Entries provided
________________________

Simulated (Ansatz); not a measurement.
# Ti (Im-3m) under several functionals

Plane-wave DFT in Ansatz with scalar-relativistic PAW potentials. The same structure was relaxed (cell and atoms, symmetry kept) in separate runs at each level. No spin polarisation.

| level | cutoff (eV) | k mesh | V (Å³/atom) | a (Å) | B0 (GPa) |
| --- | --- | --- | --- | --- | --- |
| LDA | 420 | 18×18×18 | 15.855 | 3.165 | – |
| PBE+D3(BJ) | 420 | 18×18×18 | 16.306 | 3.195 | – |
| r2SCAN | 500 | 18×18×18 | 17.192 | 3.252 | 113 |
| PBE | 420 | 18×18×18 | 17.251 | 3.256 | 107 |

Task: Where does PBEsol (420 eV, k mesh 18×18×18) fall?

________________________

Work instruction
Repeat every line of the material exactly as given.

Response
Simulated (Ansatz); not a measurement.
# Ti (Im-3m) under several functionals

Plane-wave DFT in Ansatz with scalar-relativistic PAW potentials. The same structure was relaxed (cell and atoms, symmetry kept) in separate runs at each level. No spin polarisation.

| level | cutoff (eV) | k mesh | V (Å³/atom) | a (Å) | B0 (GPa) |
| --- | --- | --- | --- | --- | --- |
| LDA | 420 | 18×18×18 | 15.855 | 3.165 | – |
| PBE+D3(BJ) | 420 | 18×18×18 | 16.306 | 3.195 | – |
| r2SCAN | 500 | 18×18×18 | 17.192 | 3.252 | 113 |
| PBE | 420 | 18×18×18 | 17.251 | 3.256 | 107 |

Task: Where does PBEsol (420 eV, k mesh 18×18×18) fall?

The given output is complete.